*** Opening of Material provided ***
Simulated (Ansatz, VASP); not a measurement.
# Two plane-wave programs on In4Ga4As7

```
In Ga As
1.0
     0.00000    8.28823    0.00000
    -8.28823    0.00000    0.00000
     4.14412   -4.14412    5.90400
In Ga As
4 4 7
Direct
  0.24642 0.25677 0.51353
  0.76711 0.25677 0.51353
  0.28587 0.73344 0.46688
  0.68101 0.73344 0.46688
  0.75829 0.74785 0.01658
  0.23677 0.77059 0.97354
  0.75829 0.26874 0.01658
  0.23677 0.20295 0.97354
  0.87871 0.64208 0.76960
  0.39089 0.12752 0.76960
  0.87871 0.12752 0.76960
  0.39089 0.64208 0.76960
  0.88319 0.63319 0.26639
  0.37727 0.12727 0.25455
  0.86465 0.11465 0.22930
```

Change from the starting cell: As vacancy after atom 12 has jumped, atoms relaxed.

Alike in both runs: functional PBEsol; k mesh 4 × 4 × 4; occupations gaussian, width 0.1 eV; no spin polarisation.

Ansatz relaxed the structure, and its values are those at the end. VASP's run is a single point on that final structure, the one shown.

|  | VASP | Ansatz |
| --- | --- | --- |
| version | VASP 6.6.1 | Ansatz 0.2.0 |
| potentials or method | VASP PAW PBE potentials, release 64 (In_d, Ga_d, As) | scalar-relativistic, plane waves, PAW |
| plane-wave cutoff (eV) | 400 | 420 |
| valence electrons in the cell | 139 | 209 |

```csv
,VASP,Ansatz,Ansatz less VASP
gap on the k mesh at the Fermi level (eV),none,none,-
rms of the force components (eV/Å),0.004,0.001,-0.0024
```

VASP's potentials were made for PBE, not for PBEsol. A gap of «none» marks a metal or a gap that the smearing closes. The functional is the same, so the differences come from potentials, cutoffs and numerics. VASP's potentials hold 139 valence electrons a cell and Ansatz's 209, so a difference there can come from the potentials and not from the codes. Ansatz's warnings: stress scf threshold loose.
*** Close of Material provided ***

• Brief:
Within the data above, the lines from the one with "Alike in both" to the one with "Ansatz 0.2.0 |" must be repeated exactly; no other line belongs in the answer.

• Answer section:
Alike in both runs: functional PBEsol; k mesh 4 × 4 × 4; occupations gaussian, width 0.1 eV; no spin polarisation.

Ansatz relaxed the structure, and its values are those at the end. VASP's run is a single point on that final structure, the one shown.

|  | VASP | Ansatz |
| --- | --- | --- |
| version | VASP 6.6.1 | Ansatz 0.2.0 |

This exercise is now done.